* **Work order**
Beginning with the first line, please return the entries exactly through the line that contains "## (4) Unfolding onto the lower sheet", and leave out all later lines.

* **Information provided**
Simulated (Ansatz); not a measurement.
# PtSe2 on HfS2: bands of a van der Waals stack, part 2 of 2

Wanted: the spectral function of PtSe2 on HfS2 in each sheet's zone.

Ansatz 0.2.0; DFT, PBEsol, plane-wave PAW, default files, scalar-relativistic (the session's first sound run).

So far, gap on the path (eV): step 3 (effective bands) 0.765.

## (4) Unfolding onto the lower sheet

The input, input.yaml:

* **Response area**
Simulated (Ansatz); not a measurement.
# PtSe2 on HfS2: bands of a van der Waals stack, part 2 of 2

Wanted: the spectral function of PtSe2 on HfS2 in each sheet's zone.

Ansatz 0.2.0; DFT, PBEsol, plane-wave PAW, default files, scalar-relativistic (the session's first sound run).

So far, gap on the path (eV): step 3 (effective bands) 0.765.

## (4) Unfolding onto the lower sheet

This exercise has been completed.